Assignment
For each line of the listing, output an exact copy.

Given entries
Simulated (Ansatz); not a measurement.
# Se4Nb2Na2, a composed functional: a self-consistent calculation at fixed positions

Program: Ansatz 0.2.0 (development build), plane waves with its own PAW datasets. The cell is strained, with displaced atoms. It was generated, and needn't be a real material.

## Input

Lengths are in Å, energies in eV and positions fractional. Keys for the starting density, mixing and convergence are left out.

Exercise output
Simulated (Ansatz); not a measurement.
# Se4Nb2Na2, a composed functional: a self-consistent calculation at fixed positions

Program: Ansatz 0.2.0 (development build), plane waves with its own PAW datasets. The cell is strained, with displaced atoms. It was generated, and needn't be a real material.

## Input

Lengths are in Å, energies in eV and positions fractional. Keys for the starting density, mixing and convergence are left out.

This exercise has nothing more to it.